EXERCISE: Return every line of the listing below, unchanged, from its first line to the line holding "at charge +3**", that line included.

PROVIDED RECORDS:
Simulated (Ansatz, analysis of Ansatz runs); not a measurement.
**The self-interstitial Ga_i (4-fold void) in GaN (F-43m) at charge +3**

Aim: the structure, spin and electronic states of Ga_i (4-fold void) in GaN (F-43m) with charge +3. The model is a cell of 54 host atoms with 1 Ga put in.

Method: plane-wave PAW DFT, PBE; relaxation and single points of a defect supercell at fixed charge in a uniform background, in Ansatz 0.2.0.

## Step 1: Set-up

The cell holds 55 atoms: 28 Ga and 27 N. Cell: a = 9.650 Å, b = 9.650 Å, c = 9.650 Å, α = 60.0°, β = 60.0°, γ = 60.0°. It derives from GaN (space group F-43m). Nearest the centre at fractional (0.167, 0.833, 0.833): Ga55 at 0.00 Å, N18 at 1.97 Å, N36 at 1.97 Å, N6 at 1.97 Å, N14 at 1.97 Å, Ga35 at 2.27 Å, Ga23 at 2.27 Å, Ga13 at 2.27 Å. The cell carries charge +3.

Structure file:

WRITTEN RESPONSE:
Simulated (Ansatz, analysis of Ansatz runs); not a measurement.
**The self-interstitial Ga_i (4-fold void) in GaN (F-43m) at charge +3**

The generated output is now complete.